▶ **Provided records**:
####

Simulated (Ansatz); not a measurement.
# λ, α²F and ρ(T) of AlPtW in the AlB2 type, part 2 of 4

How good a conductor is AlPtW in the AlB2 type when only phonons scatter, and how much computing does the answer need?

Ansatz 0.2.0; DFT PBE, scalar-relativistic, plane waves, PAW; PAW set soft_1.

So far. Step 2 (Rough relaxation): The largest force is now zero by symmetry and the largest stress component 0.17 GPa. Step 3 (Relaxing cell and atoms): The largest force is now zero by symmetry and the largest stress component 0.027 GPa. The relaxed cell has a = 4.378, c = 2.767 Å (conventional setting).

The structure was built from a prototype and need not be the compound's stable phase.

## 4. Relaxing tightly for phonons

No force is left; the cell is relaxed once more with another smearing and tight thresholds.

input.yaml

####

Print each entry exactly as it was written.

▶ **Answer section**:
Simulated (Ansatz); not a measurement.
# λ, α²F and ρ(T) of AlPtW in the AlB2 type, part 2 of 4

How good a conductor is AlPtW in the AlB2 type when only phonons scatter, and how much computing does the answer need?

Ansatz 0.2.0; DFT PBE, scalar-relativistic, plane waves, PAW; PAW set soft_1.

So far. Step 2 (Rough relaxation): The largest force is now zero by symmetry and the largest stress component 0.17 GPa. Step 3 (Relaxing cell and atoms): The largest force is now zero by symmetry and the largest stress component 0.027 GPa. The relaxed cell has a = 4.378, c = 2.767 Å (conventional setting).

The structure was built from a prototype and need not be the compound's stable phase.

## 4. Relaxing tightly for phonons

No force is left; the cell is relaxed once more with another smearing and tight thresholds.

input.yaml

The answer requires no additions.